─── Supplied entries ───

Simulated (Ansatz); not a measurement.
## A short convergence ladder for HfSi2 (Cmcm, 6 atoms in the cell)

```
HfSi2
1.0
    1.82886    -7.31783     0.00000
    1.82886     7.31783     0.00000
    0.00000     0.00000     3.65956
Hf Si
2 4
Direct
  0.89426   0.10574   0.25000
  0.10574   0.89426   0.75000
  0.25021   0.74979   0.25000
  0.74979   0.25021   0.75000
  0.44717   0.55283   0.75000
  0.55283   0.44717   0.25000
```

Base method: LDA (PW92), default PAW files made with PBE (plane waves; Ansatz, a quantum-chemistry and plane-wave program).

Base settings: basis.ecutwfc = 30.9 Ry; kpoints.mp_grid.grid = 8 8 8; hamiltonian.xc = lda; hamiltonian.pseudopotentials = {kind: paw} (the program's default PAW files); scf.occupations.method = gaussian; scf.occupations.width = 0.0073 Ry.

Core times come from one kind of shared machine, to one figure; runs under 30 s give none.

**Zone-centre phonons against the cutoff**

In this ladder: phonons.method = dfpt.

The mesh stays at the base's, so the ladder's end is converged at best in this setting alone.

───

- Task item
So that nothing is lost, restate all the material word for word.

- Answer space
Simulated (Ansatz); not a measurement.
## A short convergence ladder for HfSi2 (Cmcm, 6 atoms in the cell)

```
HfSi2
1.0
    1.82886    -7.31783     0.00000
    1.82886     7.31783     0.00000
    0.00000     0.00000     3.65956
Hf Si
2 4
Direct
  0.89426   0.10574   0.25000
  0.10574   0.89426   0.75000
  0.25021   0.74979   0.25000
  0.74979   0.25021   0.75000
  0.44717   0.55283   0.75000
  0.55283   0.44717   0.25000
```

Base method: LDA (PW92), default PAW files made with PBE (plane waves; Ansatz, a quantum-chemistry and plane-wave program).

Base settings: basis.ecutwfc = 30.9 Ry; kpoints.mp_grid.grid = 8 8 8; hamiltonian.xc = lda; hamiltonian.pseudopotentials = {kind: paw} (the program's default PAW files); scf.occupations.method = gaussian; scf.occupations.width = 0.0073 Ry.

Core times come from one kind of shared machine, to one figure; runs under 30 s give none.

**Zone-centre phonons against the cutoff**

In this ladder: phonons.method = dfpt.

The mesh stays at the base's, so the ladder's end is converged at best in this setting alone.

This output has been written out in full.